*DATA PROVIDED*:
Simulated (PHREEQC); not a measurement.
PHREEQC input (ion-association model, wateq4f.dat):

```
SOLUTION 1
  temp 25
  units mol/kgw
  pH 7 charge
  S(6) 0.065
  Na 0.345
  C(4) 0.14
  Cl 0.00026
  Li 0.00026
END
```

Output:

*EXERCISE*:
Please output the full listing, keeping every character the same.

*RESPONSE BOX*:
Simulated (PHREEQC); not a measurement.
PHREEQC input (ion-association model, wateq4f.dat):

```
SOLUTION 1
  temp 25
  units mol/kgw
  pH 7 charge
  S(6) 0.065
  Na 0.345
  C(4) 0.14
  Cl 0.00026
  Li 0.00026
END
```

Output:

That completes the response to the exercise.